### SUPPLIED MATERIAL
- - -
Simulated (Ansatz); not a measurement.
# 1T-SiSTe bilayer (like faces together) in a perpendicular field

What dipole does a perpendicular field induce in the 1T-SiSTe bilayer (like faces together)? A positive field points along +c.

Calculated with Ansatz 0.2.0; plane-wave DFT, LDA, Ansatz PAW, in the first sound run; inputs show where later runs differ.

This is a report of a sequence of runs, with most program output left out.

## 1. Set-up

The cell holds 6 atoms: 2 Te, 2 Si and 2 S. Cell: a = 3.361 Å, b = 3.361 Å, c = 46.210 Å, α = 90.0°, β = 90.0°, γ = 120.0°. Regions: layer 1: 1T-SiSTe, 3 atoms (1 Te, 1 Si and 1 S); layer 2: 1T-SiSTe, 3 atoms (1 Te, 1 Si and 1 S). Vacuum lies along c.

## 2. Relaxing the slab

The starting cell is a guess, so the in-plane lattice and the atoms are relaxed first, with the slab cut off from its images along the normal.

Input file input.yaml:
- - -

Output each record precisely as given.

### RESULT
Simulated (Ansatz); not a measurement.
# 1T-SiSTe bilayer (like faces together) in a perpendicular field

What dipole does a perpendicular field induce in the 1T-SiSTe bilayer (like faces together)? A positive field points along +c.

Calculated with Ansatz 0.2.0; plane-wave DFT, LDA, Ansatz PAW, in the first sound run; inputs show where later runs differ.

This is a report of a sequence of runs, with most program output left out.

## 1. Set-up

The cell holds 6 atoms: 2 Te, 2 Si and 2 S. Cell: a = 3.361 Å, b = 3.361 Å, c = 46.210 Å, α = 90.0°, β = 90.0°, γ = 120.0°. Regions: layer 1: 1T-SiSTe, 3 atoms (1 Te, 1 Si and 1 S); layer 2: 1T-SiSTe, 3 atoms (1 Te, 1 Si and 1 S). Vacuum lies along c.

## 2. Relaxing the slab

The starting cell is a guess, so the in-plane lattice and the atoms are relaxed first, with the slab cut off from its images along the normal.

Input file input.yaml:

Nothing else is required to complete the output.